In full and without error, repeat the entries below.

::::::
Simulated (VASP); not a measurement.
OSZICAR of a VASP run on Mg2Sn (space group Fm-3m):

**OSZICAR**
::::::

:: Written solution ::
Simulated (VASP); not a measurement.
OSZICAR of a VASP run on Mg2Sn (space group Fm-3m):

**OSZICAR**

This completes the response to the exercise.